TASK ITEM: Write the records below out again. Match them exactly.

GIVEN ENTRIES:
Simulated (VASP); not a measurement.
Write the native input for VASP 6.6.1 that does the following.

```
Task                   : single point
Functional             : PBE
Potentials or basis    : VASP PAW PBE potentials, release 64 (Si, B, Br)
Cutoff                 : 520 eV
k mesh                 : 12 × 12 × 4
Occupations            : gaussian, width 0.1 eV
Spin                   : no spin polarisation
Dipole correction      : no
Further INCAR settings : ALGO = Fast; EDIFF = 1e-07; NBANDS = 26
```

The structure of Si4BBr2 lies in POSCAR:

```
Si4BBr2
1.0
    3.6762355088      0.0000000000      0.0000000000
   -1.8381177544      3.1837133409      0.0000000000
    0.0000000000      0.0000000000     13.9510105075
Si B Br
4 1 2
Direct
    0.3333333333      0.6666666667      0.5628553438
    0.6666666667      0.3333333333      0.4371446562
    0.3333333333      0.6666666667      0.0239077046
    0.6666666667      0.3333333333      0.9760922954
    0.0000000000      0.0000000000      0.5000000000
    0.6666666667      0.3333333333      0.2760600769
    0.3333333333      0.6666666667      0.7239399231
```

TASK SOLUTION:
Simulated (VASP); not a measurement.
Write the native input for VASP 6.6.1 that does the following.

```
Task                   : single point
Functional             : PBE
Potentials or basis    : VASP PAW PBE potentials, release 64 (Si, B, Br)
Cutoff                 : 520 eV
k mesh                 : 12 × 12 × 4
Occupations            : gaussian, width 0.1 eV
Spin                   : no spin polarisation
Dipole correction      : no
Further INCAR settings : ALGO = Fast; EDIFF = 1e-07; NBANDS = 26
```

The structure of Si4BBr2 lies in POSCAR:

```
Si4BBr2
1.0
    3.6762355088      0.0000000000      0.0000000000
   -1.8381177544      3.1837133409      0.0000000000
    0.0000000000      0.0000000000     13.9510105075
Si B Br
4 1 2
Direct
    0.3333333333      0.6666666667      0.5628553438
    0.6666666667      0.3333333333      0.4371446562
    0.3333333333      0.6666666667      0.0239077046
    0.6666666667      0.3333333333      0.9760922954
    0.0000000000      0.0000000000      0.5000000000
    0.6666666667      0.3333333333      0.2760600769
    0.3333333333      0.6666666667      0.7239399231
```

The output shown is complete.